__RECORD EXTRACTS__.
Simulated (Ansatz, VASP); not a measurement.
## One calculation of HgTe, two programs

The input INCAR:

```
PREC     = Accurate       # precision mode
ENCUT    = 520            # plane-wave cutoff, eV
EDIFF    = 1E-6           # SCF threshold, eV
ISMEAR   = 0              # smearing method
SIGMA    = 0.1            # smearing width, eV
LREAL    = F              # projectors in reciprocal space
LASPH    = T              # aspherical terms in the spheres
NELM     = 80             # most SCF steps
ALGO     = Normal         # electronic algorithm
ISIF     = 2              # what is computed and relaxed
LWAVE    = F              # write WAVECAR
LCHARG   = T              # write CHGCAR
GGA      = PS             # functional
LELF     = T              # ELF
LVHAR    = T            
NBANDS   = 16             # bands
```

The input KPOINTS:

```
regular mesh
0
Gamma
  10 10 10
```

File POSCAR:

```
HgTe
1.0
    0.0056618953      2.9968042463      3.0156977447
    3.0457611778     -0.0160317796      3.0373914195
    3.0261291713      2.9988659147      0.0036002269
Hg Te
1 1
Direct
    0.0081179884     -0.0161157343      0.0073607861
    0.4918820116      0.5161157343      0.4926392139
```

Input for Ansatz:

__WORK ORDER__. Would you output the entire listing exactly as written?

__EXERCISE RESULT__.
Simulated (Ansatz, VASP); not a measurement.
## One calculation of HgTe, two programs

The input INCAR:

```
PREC     = Accurate       # precision mode
ENCUT    = 520            # plane-wave cutoff, eV
EDIFF    = 1E-6           # SCF threshold, eV
ISMEAR   = 0              # smearing method
SIGMA    = 0.1            # smearing width, eV
LREAL    = F              # projectors in reciprocal space
LASPH    = T              # aspherical terms in the spheres
NELM     = 80             # most SCF steps
ALGO     = Normal         # electronic algorithm
ISIF     = 2              # what is computed and relaxed
LWAVE    = F              # write WAVECAR
LCHARG   = T              # write CHGCAR
GGA      = PS             # functional
LELF     = T              # ELF
LVHAR    = T            
NBANDS   = 16             # bands
```

The input KPOINTS:

```
regular mesh
0
Gamma
  10 10 10
```

File POSCAR:

```
HgTe
1.0
    0.0056618953      2.9968042463      3.0156977447
    3.0457611778     -0.0160317796      3.0373914195
    3.0261291713      2.9988659147      0.0036002269
Hg Te
1 1
Direct
    0.0081179884     -0.0161157343      0.0073607861
    0.4918820116      0.5161157343      0.4926392139
```

Input for Ansatz:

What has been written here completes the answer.